### Information given
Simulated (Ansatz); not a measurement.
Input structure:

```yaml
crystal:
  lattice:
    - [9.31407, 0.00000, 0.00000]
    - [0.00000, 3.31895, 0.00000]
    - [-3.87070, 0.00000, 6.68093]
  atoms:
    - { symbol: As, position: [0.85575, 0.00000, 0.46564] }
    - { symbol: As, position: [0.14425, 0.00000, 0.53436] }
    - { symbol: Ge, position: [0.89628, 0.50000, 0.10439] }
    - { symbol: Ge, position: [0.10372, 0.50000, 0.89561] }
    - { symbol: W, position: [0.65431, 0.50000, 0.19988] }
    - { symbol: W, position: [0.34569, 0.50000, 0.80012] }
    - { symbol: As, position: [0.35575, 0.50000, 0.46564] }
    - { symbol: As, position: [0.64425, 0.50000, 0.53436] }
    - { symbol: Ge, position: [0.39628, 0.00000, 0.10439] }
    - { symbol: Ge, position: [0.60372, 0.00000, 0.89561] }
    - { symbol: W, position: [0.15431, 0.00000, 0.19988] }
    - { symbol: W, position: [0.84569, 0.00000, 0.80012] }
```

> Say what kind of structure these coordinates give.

### Work order
Would you please output every record again, exactly?

### Your solution
Simulated (Ansatz); not a measurement.
Input structure:

```yaml
crystal:
  lattice:
    - [9.31407, 0.00000, 0.00000]
    - [0.00000, 3.31895, 0.00000]
    - [-3.87070, 0.00000, 6.68093]
  atoms:
    - { symbol: As, position: [0.85575, 0.00000, 0.46564] }
    - { symbol: As, position: [0.14425, 0.00000, 0.53436] }
    - { symbol: Ge, position: [0.89628, 0.50000, 0.10439] }
    - { symbol: Ge, position: [0.10372, 0.50000, 0.89561] }
    - { symbol: W, position: [0.65431, 0.50000, 0.19988] }
    - { symbol: W, position: [0.34569, 0.50000, 0.80012] }
    - { symbol: As, position: [0.35575, 0.50000, 0.46564] }
    - { symbol: As, position: [0.64425, 0.50000, 0.53436] }
    - { symbol: Ge, position: [0.39628, 0.00000, 0.10439] }
    - { symbol: Ge, position: [0.60372, 0.00000, 0.89561] }
    - { symbol: W, position: [0.15431, 0.00000, 0.19988] }
    - { symbol: W, position: [0.84569, 0.00000, 0.80012] }
```

> Say what kind of structure these coordinates give.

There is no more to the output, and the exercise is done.